- WORK INSTRUCTION: The records sit below this line. Repeat all of them exactly.

● ● ● ●

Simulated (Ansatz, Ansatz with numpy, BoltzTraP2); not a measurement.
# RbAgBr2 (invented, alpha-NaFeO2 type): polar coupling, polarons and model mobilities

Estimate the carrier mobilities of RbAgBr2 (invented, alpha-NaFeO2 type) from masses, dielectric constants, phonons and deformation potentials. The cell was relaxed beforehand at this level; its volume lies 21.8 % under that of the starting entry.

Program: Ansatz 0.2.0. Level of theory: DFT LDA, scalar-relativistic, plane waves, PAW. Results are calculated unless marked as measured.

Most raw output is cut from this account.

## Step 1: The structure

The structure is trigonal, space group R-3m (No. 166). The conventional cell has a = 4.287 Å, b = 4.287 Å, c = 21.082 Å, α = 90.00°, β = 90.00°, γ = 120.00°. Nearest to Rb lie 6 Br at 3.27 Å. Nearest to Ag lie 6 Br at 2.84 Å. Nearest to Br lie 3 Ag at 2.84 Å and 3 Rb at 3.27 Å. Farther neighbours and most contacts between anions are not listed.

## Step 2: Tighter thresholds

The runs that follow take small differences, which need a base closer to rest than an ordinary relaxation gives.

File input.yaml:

● ● ● ●

- PROBLEM SOLUTION:
Simulated (Ansatz, Ansatz with numpy, BoltzTraP2); not a measurement.
# RbAgBr2 (invented, alpha-NaFeO2 type): polar coupling, polarons and model mobilities

Estimate the carrier mobilities of RbAgBr2 (invented, alpha-NaFeO2 type) from masses, dielectric constants, phonons and deformation potentials. The cell was relaxed beforehand at this level; its volume lies 21.8 % under that of the starting entry.

Program: Ansatz 0.2.0. Level of theory: DFT LDA, scalar-relativistic, plane waves, PAW. Results are calculated unless marked as measured.

Most raw output is cut from this account.

## Step 1: The structure

The structure is trigonal, space group R-3m (No. 166). The conventional cell has a = 4.287 Å, b = 4.287 Å, c = 21.082 Å, α = 90.00°, β = 90.00°, γ = 120.00°. Nearest to Rb lie 6 Br at 3.27 Å. Nearest to Ag lie 6 Br at 2.84 Å. Nearest to Br lie 3 Ag at 2.84 Å and 3 Rb at 3.27 Å. Farther neighbours and most contacts between anions are not listed.

## Step 2: Tighter thresholds

The runs that follow take small differences, which need a base closer to rest than an ordinary relaxation gives.

File input.yaml:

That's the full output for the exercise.